######

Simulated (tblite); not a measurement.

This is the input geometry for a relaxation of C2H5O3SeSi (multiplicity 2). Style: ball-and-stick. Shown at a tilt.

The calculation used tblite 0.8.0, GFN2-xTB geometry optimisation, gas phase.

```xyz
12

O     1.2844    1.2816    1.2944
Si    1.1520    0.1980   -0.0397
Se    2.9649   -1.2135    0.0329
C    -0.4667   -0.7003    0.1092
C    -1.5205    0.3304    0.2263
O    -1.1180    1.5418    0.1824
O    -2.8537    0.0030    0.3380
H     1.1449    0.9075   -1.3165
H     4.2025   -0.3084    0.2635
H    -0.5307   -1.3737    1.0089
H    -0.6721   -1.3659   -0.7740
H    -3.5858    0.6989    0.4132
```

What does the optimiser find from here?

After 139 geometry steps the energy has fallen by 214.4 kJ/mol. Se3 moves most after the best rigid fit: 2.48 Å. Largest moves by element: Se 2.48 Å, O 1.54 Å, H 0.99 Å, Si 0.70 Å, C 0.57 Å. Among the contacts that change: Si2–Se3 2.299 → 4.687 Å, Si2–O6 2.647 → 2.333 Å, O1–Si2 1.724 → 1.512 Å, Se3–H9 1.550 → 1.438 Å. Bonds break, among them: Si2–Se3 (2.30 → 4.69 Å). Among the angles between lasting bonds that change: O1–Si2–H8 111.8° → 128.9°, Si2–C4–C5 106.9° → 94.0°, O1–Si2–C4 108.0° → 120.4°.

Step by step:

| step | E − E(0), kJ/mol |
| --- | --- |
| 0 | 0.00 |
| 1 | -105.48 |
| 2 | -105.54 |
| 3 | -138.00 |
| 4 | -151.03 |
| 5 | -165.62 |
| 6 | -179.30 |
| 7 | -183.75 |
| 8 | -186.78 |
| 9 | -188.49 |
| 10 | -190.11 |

######

ASSIGNED TASK
Could you repeat exactly the lines in the listing above from the one with "4 | -151.03 |" down to the one with "9 | -188.49 |"? Include both of those lines.

YOUR RESPONSE
| 4 | -151.03 |
| 5 | -165.62 |
| 6 | -179.30 |
| 7 | -183.75 |
| 8 | -186.78 |
| 9 | -188.49 |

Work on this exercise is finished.